DATASET ENTRIES:
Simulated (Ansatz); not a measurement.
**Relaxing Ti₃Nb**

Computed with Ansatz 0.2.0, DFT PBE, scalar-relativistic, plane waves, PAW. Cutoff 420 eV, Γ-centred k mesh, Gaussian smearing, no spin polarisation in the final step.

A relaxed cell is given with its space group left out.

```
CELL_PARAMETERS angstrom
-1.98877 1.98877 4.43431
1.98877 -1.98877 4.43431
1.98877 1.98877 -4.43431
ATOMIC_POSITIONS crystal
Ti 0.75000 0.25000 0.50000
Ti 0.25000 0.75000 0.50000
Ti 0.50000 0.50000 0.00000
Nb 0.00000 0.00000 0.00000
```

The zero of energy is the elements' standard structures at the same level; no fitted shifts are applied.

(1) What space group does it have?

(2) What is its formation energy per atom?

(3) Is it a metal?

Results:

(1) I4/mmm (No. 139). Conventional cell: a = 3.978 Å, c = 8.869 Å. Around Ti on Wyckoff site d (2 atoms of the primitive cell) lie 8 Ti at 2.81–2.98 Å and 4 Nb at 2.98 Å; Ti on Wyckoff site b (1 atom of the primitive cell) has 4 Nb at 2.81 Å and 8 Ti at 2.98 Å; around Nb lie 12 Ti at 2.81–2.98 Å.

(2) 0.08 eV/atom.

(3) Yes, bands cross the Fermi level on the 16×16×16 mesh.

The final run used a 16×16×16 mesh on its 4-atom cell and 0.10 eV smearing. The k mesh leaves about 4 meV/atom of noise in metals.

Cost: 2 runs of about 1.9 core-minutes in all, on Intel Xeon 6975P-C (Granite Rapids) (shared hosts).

ASSIGNMENT: Restate, word for word, the listing above from its first line through the line that contains "The final run", keeping both of those lines.

RESPONSE BOX:
Simulated (Ansatz); not a measurement.
**Relaxing Ti₃Nb**

Computed with Ansatz 0.2.0, DFT PBE, scalar-relativistic, plane waves, PAW. Cutoff 420 eV, Γ-centred k mesh, Gaussian smearing, no spin polarisation in the final step.

A relaxed cell is given with its space group left out.

```
CELL_PARAMETERS angstrom
-1.98877 1.98877 4.43431
1.98877 -1.98877 4.43431
1.98877 1.98877 -4.43431
ATOMIC_POSITIONS crystal
Ti 0.75000 0.25000 0.50000
Ti 0.25000 0.75000 0.50000
Ti 0.50000 0.50000 0.00000
Nb 0.00000 0.00000 0.00000
```

The zero of energy is the elements' standard structures at the same level; no fitted shifts are applied.

(1) What space group does it have?

(2) What is its formation energy per atom?

(3) Is it a metal?

Results:

(1) I4/mmm (No. 139). Conventional cell: a = 3.978 Å, c = 8.869 Å. Around Ti on Wyckoff site d (2 atoms of the primitive cell) lie 8 Ti at 2.81–2.98 Å and 4 Nb at 2.98 Å; Ti on Wyckoff site b (1 atom of the primitive cell) has 4 Nb at 2.81 Å and 8 Ti at 2.98 Å; around Nb lie 12 Ti at 2.81–2.98 Å.

(2) 0.08 eV/atom.

(3) Yes, bands cross the Fermi level on the 16×16×16 mesh.

The final run used a 16×16×16 mesh on its 4-atom cell and 0.10 eV smearing. The k mesh leaves about 4 meV/atom of noise in metals.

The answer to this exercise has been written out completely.